* EXERCISE *
Please write out exactly the lines of the data below from the line holding "Property | Result |" through the line holding "Question: Where does the relaxation end?", and leave out the rest.

= = = = = = =
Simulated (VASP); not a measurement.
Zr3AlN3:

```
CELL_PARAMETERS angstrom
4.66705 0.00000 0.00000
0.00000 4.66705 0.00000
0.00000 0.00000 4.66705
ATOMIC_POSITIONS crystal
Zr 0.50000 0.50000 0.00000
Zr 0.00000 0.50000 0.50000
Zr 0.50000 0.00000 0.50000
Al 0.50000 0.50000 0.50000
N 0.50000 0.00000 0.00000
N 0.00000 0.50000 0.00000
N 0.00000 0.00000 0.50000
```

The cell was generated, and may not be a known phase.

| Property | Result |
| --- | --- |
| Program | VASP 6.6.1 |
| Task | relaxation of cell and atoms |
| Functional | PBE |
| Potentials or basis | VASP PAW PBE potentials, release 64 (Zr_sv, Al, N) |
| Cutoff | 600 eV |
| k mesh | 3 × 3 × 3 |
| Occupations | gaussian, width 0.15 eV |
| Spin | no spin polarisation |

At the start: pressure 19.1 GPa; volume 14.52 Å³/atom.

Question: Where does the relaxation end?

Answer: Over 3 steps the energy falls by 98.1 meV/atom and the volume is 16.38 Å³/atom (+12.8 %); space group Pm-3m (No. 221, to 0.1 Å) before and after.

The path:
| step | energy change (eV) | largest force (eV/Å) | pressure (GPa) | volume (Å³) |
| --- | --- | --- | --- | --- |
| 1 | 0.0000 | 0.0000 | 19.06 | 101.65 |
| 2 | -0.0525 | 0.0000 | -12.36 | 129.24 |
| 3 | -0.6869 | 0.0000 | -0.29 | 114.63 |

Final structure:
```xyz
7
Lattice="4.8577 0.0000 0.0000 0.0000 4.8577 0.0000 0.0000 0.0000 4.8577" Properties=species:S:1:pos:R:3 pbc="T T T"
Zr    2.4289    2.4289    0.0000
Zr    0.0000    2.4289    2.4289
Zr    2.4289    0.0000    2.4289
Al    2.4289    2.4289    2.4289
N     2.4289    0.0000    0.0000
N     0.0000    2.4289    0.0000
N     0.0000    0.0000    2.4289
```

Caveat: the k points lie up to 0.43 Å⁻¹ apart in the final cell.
= = = = = = =

* ANSWER SECTION *
| Property | Result |
| --- | --- |
| Program | VASP 6.6.1 |
| Task | relaxation of cell and atoms |
| Functional | PBE |
| Potentials or basis | VASP PAW PBE potentials, release 64 (Zr_sv, Al, N) |
| Cutoff | 600 eV |
| k mesh | 3 × 3 × 3 |
| Occupations | gaussian, width 0.15 eV |
| Spin | no spin polarisation |

At the start: pressure 19.1 GPa; volume 14.52 Å³/atom.

Question: Where does the relaxation end?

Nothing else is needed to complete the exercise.